▸ **Work request**
An exact copy of all the entries below is what this task needs.

= Beginning of Section =

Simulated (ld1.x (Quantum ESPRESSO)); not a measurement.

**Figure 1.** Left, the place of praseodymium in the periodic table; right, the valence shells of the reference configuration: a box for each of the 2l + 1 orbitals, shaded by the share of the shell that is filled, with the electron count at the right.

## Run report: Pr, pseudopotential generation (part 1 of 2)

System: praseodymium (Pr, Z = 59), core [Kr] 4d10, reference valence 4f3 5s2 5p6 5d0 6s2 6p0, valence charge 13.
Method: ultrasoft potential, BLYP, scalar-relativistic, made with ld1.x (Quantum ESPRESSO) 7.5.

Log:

= End of Section =

▸ **Your response**
Simulated (ld1.x (Quantum ESPRESSO)); not a measurement.

**Figure 1.** Left, the place of praseodymium in the periodic table; right, the valence shells of the reference configuration: a box for each of the 2l + 1 orbitals, shaded by the share of the shell that is filled, with the electron count at the right.

## Run report: Pr, pseudopotential generation (part 1 of 2)

System: praseodymium (Pr, Z = 59), core [Kr] 4d10, reference valence 4f3 5s2 5p6 5d0 6s2 6p0, valence charge 13.
Method: ultrasoft potential, BLYP, scalar-relativistic, made with ld1.x (Quantum ESPRESSO) 7.5.

Log:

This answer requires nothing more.